→ **Assigned task**
Nothing in the entries should change; repeat them exactly.

→ **Supplied records**
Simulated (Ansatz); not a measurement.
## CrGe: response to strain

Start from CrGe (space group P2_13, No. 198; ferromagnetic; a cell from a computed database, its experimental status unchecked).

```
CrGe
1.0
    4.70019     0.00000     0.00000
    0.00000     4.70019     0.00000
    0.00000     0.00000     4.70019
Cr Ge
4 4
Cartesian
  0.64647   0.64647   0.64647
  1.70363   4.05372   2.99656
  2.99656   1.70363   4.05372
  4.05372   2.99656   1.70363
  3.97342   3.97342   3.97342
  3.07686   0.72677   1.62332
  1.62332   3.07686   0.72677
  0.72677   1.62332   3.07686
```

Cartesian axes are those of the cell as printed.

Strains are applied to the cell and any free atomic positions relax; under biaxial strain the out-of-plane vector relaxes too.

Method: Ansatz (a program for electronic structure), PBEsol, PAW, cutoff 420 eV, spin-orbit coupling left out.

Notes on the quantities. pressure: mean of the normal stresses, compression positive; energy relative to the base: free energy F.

→ **Response box**
Simulated (Ansatz); not a measurement.
## CrGe: response to strain

Start from CrGe (space group P2_13, No. 198; ferromagnetic; a cell from a computed database, its experimental status unchecked).

```
CrGe
1.0
    4.70019     0.00000     0.00000
    0.00000     4.70019     0.00000
    0.00000     0.00000     4.70019
Cr Ge
4 4
Cartesian
  0.64647   0.64647   0.64647
  1.70363   4.05372   2.99656
  2.99656   1.70363   4.05372
  4.05372   2.99656   1.70363
  3.97342   3.97342   3.97342
  3.07686   0.72677   1.62332
  1.62332   3.07686   0.72677
  0.72677   1.62332   3.07686
```

Cartesian axes are those of the cell as printed.

Strains are applied to the cell and any free atomic positions relax; under biaxial strain the out-of-plane vector relaxes too.

Method: Ansatz (a program for electronic structure), PBEsol, PAW, cutoff 420 eV, spin-orbit coupling left out.

Notes on the quantities. pressure: mean of the normal stresses, compression positive; energy relative to the base: free energy F.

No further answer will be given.